=== Begin Enclosure ===
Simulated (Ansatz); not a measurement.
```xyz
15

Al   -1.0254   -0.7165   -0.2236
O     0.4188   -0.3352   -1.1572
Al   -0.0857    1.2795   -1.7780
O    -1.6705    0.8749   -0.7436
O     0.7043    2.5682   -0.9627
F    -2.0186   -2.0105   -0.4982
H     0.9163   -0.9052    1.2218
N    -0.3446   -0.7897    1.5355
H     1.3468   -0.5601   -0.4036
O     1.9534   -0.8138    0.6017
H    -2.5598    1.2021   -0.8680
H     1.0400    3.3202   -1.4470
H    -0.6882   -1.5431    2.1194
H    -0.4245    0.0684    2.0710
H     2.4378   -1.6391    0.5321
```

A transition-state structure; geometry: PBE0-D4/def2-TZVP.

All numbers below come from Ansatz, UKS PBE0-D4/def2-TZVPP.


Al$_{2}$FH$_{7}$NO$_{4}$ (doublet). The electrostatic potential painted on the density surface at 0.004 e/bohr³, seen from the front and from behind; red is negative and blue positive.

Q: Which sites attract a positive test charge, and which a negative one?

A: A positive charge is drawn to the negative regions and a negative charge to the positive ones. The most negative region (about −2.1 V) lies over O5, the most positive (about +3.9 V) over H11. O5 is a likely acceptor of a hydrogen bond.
=== End Enclosure ===

Reproducing the whole listing above is not the task. Copy exactly only the lines from the one with "and blue positive." to the one with "Q: Which sites", both kept.

• [WRITTEN REPLY]:
Al$_{2}$FH$_{7}$NO$_{4}$ (doublet). The electrostatic potential painted on the density surface at 0.004 e/bohr³, seen from the front and from behind; red is negative and blue positive.

Q: Which sites attract a positive test charge, and which a negative one?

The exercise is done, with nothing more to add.